▶ SOURCE INFORMATION
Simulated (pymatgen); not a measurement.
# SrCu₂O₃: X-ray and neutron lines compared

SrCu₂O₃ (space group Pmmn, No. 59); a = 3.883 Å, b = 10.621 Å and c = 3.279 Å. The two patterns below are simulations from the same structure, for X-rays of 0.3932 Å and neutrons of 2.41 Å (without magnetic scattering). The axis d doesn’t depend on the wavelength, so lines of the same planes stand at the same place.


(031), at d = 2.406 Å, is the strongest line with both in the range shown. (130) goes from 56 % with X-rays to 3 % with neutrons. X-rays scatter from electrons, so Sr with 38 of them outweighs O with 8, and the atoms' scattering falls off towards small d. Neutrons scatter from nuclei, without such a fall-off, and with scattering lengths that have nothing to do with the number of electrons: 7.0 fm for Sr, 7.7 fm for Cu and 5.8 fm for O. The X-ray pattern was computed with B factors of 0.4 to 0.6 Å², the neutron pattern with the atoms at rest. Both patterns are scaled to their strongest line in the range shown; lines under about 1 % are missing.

▶ BRIEF
Retype each entry without altering a single word.

▶ PROBLEM SOLUTION
Simulated (pymatgen); not a measurement.
# SrCu₂O₃: X-ray and neutron lines compared

SrCu₂O₃ (space group Pmmn, No. 59); a = 3.883 Å, b = 10.621 Å and c = 3.279 Å. The two patterns below are simulations from the same structure, for X-rays of 0.3932 Å and neutrons of 2.41 Å (without magnetic scattering). The axis d doesn’t depend on the wavelength, so lines of the same planes stand at the same place.


(031), at d = 2.406 Å, is the strongest line with both in the range shown. (130) goes from 56 % with X-rays to 3 % with neutrons. X-rays scatter from electrons, so Sr with 38 of them outweighs O with 8, and the atoms' scattering falls off towards small d. Neutrons scatter from nuclei, without such a fall-off, and with scattering lengths that have nothing to do with the number of electrons: 7.0 fm for Sr, 7.7 fm for Cu and 5.8 fm for O. The X-ray pattern was computed with B factors of 0.4 to 0.6 Å², the neutron pattern with the atoms at rest. Both patterns are scaled to their strongest line in the range shown; lines under about 1 % are missing.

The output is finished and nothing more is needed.